- _Extracted records_:
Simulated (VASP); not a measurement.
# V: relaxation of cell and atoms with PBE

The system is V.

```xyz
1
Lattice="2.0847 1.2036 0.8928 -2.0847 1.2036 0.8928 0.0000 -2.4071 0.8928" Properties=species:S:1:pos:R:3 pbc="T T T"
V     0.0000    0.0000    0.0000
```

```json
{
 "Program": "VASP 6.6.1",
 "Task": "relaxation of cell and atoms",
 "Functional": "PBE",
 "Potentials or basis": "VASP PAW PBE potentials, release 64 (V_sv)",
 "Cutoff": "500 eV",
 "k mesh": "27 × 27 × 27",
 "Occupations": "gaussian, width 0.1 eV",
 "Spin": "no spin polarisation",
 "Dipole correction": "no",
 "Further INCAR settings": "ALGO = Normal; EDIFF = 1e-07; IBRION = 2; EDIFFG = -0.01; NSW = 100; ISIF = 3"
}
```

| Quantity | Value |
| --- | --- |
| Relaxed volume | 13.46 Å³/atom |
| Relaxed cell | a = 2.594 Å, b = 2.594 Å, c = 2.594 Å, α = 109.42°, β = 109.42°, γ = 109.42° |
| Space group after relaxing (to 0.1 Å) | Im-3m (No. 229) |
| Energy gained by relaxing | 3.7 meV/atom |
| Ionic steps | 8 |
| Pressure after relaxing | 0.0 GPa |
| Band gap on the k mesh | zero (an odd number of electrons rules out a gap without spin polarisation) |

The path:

- _Work instruction_: Output the lines above between the one holding "Quantity | Value |" and the one holding "spin polarisation) |", inclusive, with nothing before or after them.

- _Exercise response_:
| Quantity | Value |
| --- | --- |
| Relaxed volume | 13.46 Å³/atom |
| Relaxed cell | a = 2.594 Å, b = 2.594 Å, c = 2.594 Å, α = 109.42°, β = 109.42°, γ = 109.42° |
| Space group after relaxing (to 0.1 Å) | Im-3m (No. 229) |
| Energy gained by relaxing | 3.7 meV/atom |
| Ionic steps | 8 |
| Pressure after relaxing | 0.0 GPa |
| Band gap on the k mesh | zero (an odd number of electrons rules out a gap without spin polarisation) |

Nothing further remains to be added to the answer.